Requirement:
Repeat the first line of the listing and each line after it, exactly, through the line containing "520 | 420 |".

Data section:
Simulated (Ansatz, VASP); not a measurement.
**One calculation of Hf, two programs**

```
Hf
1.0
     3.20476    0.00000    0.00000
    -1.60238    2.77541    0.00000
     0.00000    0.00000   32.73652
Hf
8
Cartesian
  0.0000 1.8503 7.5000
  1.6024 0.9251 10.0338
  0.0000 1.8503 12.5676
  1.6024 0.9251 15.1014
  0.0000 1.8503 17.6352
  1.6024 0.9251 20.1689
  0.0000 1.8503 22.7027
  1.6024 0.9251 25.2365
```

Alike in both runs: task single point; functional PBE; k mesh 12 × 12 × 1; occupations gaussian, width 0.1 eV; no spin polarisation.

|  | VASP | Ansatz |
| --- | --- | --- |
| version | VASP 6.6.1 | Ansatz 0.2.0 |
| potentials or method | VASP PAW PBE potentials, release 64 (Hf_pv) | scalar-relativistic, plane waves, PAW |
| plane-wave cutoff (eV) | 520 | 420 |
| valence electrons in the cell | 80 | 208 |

Written answer:
Simulated (Ansatz, VASP); not a measurement.
**One calculation of Hf, two programs**

```
Hf
1.0
     3.20476    0.00000    0.00000
    -1.60238    2.77541    0.00000
     0.00000    0.00000   32.73652
Hf
8
Cartesian
  0.0000 1.8503 7.5000
  1.6024 0.9251 10.0338
  0.0000 1.8503 12.5676
  1.6024 0.9251 15.1014
  0.0000 1.8503 17.6352
  1.6024 0.9251 20.1689
  0.0000 1.8503 22.7027
  1.6024 0.9251 25.2365
```

Alike in both runs: task single point; functional PBE; k mesh 12 × 12 × 1; occupations gaussian, width 0.1 eV; no spin polarisation.

|  | VASP | Ansatz |
| --- | --- | --- |
| version | VASP 6.6.1 | Ansatz 0.2.0 |
| potentials or method | VASP PAW PBE potentials, release 64 (Hf_pv) | scalar-relativistic, plane waves, PAW |
| plane-wave cutoff (eV) | 520 | 420 |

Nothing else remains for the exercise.